Would you transcribe each of the entries exactly, with nothing added or dropped?

· · · · ·
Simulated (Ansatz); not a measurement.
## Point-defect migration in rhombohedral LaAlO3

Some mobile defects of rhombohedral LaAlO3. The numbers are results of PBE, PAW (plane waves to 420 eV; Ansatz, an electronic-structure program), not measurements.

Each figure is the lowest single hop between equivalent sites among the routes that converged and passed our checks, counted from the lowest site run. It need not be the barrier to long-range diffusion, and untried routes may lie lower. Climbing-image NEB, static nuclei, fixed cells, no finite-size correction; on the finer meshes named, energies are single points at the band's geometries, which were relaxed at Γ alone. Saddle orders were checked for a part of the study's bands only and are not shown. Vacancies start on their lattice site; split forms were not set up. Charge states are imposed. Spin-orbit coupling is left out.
· · · · ·

**RESULT**
Simulated (Ansatz); not a measurement.
## Point-defect migration in rhombohedral LaAlO3

Some mobile defects of rhombohedral LaAlO3. The numbers are results of PBE, PAW (plane waves to 420 eV; Ansatz, an electronic-structure program), not measurements.

Each figure is the lowest single hop between equivalent sites among the routes that converged and passed our checks, counted from the lowest site run. It need not be the barrier to long-range diffusion, and untried routes may lie lower. Climbing-image NEB, static nuclei, fixed cells, no finite-size correction; on the finer meshes named, energies are single points at the band's geometries, which were relaxed at Γ alone. Saddle orders were checked for a part of the study's bands only and are not shown. Vacancies start on their lattice site; split forms were not set up. Charge states are imposed. Spin-orbit coupling is left out.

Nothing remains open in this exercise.